## WORK INSTRUCTION
The data below holds a line containing "Spectrum and numbered" and a line containing "### Which atoms give which ¹³C line?"; please quote exactly those two lines and every line between them, and nothing else.

## MATERIAL PROVIDED
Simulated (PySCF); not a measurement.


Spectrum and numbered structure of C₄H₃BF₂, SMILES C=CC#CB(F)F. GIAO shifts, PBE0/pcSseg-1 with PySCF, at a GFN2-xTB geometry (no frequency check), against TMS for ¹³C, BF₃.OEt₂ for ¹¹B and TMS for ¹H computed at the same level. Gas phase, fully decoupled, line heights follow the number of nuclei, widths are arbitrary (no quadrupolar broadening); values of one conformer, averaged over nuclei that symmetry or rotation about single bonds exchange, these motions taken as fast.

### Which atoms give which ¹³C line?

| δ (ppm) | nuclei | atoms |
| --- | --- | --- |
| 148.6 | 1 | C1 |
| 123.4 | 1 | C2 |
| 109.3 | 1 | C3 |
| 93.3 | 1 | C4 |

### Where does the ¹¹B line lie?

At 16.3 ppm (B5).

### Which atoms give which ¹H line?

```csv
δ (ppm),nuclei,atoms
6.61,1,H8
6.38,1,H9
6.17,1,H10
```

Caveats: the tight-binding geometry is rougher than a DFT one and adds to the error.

## EXERCISE SOLUTION
Spectrum and numbered structure of C₄H₃BF₂, SMILES C=CC#CB(F)F. GIAO shifts, PBE0/pcSseg-1 with PySCF, at a GFN2-xTB geometry (no frequency check), against TMS for ¹³C, BF₃.OEt₂ for ¹¹B and TMS for ¹H computed at the same level. Gas phase, fully decoupled, line heights follow the number of nuclei, widths are arbitrary (no quadrupolar broadening); values of one conformer, averaged over nuclei that symmetry or rotation about single bonds exchange, these motions taken as fast.

### Which atoms give which ¹³C line?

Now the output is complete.